[[ Given records, beginning ]]

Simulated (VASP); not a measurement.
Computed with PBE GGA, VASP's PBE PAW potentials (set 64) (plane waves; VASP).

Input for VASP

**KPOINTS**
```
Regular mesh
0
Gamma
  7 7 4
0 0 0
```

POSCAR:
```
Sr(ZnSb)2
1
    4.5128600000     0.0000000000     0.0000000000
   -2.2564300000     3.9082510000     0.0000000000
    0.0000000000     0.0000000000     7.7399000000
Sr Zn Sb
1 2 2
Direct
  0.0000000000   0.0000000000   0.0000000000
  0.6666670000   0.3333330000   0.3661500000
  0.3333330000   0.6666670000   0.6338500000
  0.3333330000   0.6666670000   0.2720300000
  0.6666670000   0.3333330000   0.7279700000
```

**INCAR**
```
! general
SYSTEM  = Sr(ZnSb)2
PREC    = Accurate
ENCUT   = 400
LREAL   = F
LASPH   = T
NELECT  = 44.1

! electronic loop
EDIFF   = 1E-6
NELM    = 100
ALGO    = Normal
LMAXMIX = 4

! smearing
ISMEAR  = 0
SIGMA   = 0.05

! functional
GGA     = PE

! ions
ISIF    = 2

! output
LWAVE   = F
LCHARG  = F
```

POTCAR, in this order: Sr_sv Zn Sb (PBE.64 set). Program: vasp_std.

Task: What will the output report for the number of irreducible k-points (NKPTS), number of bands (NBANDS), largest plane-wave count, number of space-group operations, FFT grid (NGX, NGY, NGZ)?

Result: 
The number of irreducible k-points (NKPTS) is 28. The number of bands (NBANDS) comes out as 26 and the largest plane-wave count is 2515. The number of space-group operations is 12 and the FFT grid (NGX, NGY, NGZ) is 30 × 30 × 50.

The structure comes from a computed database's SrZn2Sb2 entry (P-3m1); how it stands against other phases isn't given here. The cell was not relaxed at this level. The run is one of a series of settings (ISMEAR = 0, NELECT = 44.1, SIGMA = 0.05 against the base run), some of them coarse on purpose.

[[ Given records, end ]]

**Work request:** Set down the lines of the records exactly, from the first one through the line containing "The number of irreducible k-points (NKPTS) is", and add nothing else.

**Response box:**
Simulated (VASP); not a measurement.
Computed with PBE GGA, VASP's PBE PAW potentials (set 64) (plane waves; VASP).

Input for VASP

**KPOINTS**
```
Regular mesh
0
Gamma
  7 7 4
0 0 0
```

POSCAR:
```
Sr(ZnSb)2
1
    4.5128600000     0.0000000000     0.0000000000
   -2.2564300000     3.9082510000     0.0000000000
    0.0000000000     0.0000000000     7.7399000000
Sr Zn Sb
1 2 2
Direct
  0.0000000000   0.0000000000   0.0000000000
  0.6666670000   0.3333330000   0.3661500000
  0.3333330000   0.6666670000   0.6338500000
  0.3333330000   0.6666670000   0.2720300000
  0.6666670000   0.3333330000   0.7279700000
```

**INCAR**
```
! general
SYSTEM  = Sr(ZnSb)2
PREC    = Accurate
ENCUT   = 400
LREAL   = F
LASPH   = T
NELECT  = 44.1

! electronic loop
EDIFF   = 1E-6
NELM    = 100
ALGO    = Normal
LMAXMIX = 4

! smearing
ISMEAR  = 0
SIGMA   = 0.05

! functional
GGA     = PE

! ions
ISIF    = 2

! output
LWAVE   = F
LCHARG  = F
```

POTCAR, in this order: Sr_sv Zn Sb (PBE.64 set). Program: vasp_std.

Task: What will the output report for the number of irreducible k-points (NKPTS), number of bands (NBANDS), largest plane-wave count, number of space-group operations, FFT grid (NGX, NGY, NGZ)?

Result: 
The number of irreducible k-points (NKPTS) is 28. The number of bands (NBANDS) comes out as 26 and the largest plane-wave count is 2515. The number of space-group operations is 12 and the FFT grid (NGX, NGY, NGZ) is 30 × 30 × 50.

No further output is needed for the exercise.